▸ PROVIDED INFORMATION
- - - -

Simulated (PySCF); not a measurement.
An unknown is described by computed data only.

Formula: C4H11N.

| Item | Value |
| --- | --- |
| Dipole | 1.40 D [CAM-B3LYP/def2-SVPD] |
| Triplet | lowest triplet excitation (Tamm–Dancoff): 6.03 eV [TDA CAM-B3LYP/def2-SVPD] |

- - - -

Could you write out all the entries word for word?

Simulated (PySCF); not a measurement.
An unknown is described by computed data only.

Formula: C4H11N.

| Item | Value |
| --- | --- |
| Dipole | 1.40 D [CAM-B3LYP/def2-SVPD] |
| Triplet | lowest triplet excitation (Tamm–Dancoff): 6.03 eV [TDA CAM-B3LYP/def2-SVPD] |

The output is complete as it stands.